— THE DATA —
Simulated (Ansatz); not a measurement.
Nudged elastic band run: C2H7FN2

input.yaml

— REQUIREMENT —
Every record above is to be copied out exactly.

— RESULT —
Simulated (Ansatz); not a measurement.
Nudged elastic band run: C2H7FN2

input.yaml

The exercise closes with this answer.